REQUIRED ACTION – Word for word, repeat all of the entries.

DATA UNDER STUDY –
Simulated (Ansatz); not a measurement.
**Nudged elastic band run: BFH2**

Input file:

TASK OUTPUT –
Simulated (Ansatz); not a measurement.
**Nudged elastic band run: BFH2**

Input file:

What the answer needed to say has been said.